---- RECORDS PROVIDED

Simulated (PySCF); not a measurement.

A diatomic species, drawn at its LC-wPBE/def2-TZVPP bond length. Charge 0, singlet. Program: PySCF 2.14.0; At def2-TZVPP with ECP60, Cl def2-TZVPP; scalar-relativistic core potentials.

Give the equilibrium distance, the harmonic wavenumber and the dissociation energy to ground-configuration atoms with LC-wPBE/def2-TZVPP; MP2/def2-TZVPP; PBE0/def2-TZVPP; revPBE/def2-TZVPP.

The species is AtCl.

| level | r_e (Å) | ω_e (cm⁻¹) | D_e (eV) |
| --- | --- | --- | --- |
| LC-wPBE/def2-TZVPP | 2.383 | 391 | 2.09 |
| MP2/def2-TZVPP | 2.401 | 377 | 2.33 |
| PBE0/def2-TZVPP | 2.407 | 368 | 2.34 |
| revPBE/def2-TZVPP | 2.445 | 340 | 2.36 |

--------

_BRIEF_.
Reproduce the listing in full. Keep it exactly as written.

_ANSWER AREA_.
Simulated (PySCF); not a measurement.

A diatomic species, drawn at its LC-wPBE/def2-TZVPP bond length. Charge 0, singlet. Program: PySCF 2.14.0; At def2-TZVPP with ECP60, Cl def2-TZVPP; scalar-relativistic core potentials.

Give the equilibrium distance, the harmonic wavenumber and the dissociation energy to ground-configuration atoms with LC-wPBE/def2-TZVPP; MP2/def2-TZVPP; PBE0/def2-TZVPP; revPBE/def2-TZVPP.

The species is AtCl.

| level | r_e (Å) | ω_e (cm⁻¹) | D_e (eV) |
| --- | --- | --- | --- |
| LC-wPBE/def2-TZVPP | 2.383 | 391 | 2.09 |
| MP2/def2-TZVPP | 2.401 | 377 | 2.33 |
| PBE0/def2-TZVPP | 2.407 | 368 | 2.34 |
| revPBE/def2-TZVPP | 2.445 | 340 | 2.36 |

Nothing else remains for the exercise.